Assignment -> Your answer must be an exact copy of the listing.

Study material ->
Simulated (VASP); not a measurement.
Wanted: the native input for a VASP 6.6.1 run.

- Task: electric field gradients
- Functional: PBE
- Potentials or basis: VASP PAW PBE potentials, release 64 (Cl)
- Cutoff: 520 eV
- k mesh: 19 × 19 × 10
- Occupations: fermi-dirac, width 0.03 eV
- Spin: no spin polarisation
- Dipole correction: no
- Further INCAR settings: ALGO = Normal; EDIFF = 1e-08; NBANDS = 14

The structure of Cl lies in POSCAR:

Answer box ->
Simulated (VASP); not a measurement.
Wanted: the native input for a VASP 6.6.1 run.

- Task: electric field gradients
- Functional: PBE
- Potentials or basis: VASP PAW PBE potentials, release 64 (Cl)
- Cutoff: 520 eV
- k mesh: 19 × 19 × 10
- Occupations: fermi-dirac, width 0.03 eV
- Spin: no spin polarisation
- Dipole correction: no
- Further INCAR settings: ALGO = Normal; EDIFF = 1e-08; NBANDS = 14

The structure of Cl lies in POSCAR:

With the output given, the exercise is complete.